Material supplied =>
---------------

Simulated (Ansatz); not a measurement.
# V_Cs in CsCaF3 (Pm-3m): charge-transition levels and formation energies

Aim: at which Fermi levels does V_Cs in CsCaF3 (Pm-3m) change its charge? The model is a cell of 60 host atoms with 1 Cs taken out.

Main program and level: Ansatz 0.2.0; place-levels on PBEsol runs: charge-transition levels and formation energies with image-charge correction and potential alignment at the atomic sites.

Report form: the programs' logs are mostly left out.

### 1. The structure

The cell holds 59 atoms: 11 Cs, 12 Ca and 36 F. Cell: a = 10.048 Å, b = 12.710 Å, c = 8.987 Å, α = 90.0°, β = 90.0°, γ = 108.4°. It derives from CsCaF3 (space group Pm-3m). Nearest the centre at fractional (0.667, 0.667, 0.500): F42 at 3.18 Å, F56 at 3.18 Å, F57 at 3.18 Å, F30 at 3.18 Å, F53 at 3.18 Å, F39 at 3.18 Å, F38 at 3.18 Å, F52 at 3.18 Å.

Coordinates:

---------------

Work request =>
Quote, with nothing altered, all lines from the start of the entries to the line that carries "### 1. The structure", inclusive.

Task result =>
Simulated (Ansatz); not a measurement.
# V_Cs in CsCaF3 (Pm-3m): charge-transition levels and formation energies

Aim: at which Fermi levels does V_Cs in CsCaF3 (Pm-3m) change its charge? The model is a cell of 60 host atoms with 1 Cs taken out.

Main program and level: Ansatz 0.2.0; place-levels on PBEsol runs: charge-transition levels and formation energies with image-charge correction and potential alignment at the atomic sites.

Report form: the programs' logs are mostly left out.

### 1. The structure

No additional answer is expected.